▸ **Dataset records**:
^^^^

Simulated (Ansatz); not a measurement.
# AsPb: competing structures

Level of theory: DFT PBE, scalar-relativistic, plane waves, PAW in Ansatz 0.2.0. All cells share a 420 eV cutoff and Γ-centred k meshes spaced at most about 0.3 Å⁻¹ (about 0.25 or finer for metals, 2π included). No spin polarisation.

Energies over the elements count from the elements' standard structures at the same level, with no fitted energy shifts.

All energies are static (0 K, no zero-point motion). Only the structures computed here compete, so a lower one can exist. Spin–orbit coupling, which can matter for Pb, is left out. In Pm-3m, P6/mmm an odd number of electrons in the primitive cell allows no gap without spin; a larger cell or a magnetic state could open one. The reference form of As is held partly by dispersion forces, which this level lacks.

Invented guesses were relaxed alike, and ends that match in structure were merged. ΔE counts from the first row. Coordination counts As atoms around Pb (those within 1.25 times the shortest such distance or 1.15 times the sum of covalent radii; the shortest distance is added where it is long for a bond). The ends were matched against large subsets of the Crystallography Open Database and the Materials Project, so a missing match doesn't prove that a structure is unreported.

^^^^

▸ **Exercise**: Exactly as written, please transcribe the lines from the start of the records above to the line that holds "Energies over the", both ends included.

▸ **Result**:
Simulated (Ansatz); not a measurement.
# AsPb: competing structures

Level of theory: DFT PBE, scalar-relativistic, plane waves, PAW in Ansatz 0.2.0. All cells share a 420 eV cutoff and Γ-centred k meshes spaced at most about 0.3 Å⁻¹ (about 0.25 or finer for metals, 2π included). No spin polarisation.

Energies over the elements count from the elements' standard structures at the same level, with no fitted energy shifts.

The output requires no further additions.